--- DATA EXTRACTS ---
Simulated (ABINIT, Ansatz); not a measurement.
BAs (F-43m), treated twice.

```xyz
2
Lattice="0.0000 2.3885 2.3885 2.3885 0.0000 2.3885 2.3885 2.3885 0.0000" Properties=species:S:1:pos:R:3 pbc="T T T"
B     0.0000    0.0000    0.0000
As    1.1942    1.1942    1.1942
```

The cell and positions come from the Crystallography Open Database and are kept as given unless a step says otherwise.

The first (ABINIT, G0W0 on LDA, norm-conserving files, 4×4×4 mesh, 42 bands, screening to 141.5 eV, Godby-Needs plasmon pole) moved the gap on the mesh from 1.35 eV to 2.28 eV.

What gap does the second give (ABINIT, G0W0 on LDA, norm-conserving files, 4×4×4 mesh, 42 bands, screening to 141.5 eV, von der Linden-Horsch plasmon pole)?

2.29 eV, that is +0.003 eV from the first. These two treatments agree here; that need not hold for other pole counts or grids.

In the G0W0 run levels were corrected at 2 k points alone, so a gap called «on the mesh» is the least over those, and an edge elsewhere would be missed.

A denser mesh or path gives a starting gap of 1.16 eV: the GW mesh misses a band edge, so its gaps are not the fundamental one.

--- WORK REQUEST ---
Write out, please, all of the material above exactly as written.

--- ANSWER SECTION ---
Simulated (ABINIT, Ansatz); not a measurement.
BAs (F-43m), treated twice.

```xyz
2
Lattice="0.0000 2.3885 2.3885 2.3885 0.0000 2.3885 2.3885 2.3885 0.0000" Properties=species:S:1:pos:R:3 pbc="T T T"
B     0.0000    0.0000    0.0000
As    1.1942    1.1942    1.1942
```

The cell and positions come from the Crystallography Open Database and are kept as given unless a step says otherwise.

The first (ABINIT, G0W0 on LDA, norm-conserving files, 4×4×4 mesh, 42 bands, screening to 141.5 eV, Godby-Needs plasmon pole) moved the gap on the mesh from 1.35 eV to 2.28 eV.

What gap does the second give (ABINIT, G0W0 on LDA, norm-conserving files, 4×4×4 mesh, 42 bands, screening to 141.5 eV, von der Linden-Horsch plasmon pole)?

2.29 eV, that is +0.003 eV from the first. These two treatments agree here; that need not hold for other pole counts or grids.

In the G0W0 run levels were corrected at 2 k points alone, so a gap called «on the mesh» is the least over those, and an edge elsewhere would be missed.

A denser mesh or path gives a starting gap of 1.16 eV: the GW mesh misses a band edge, so its gaps are not the fundamental one.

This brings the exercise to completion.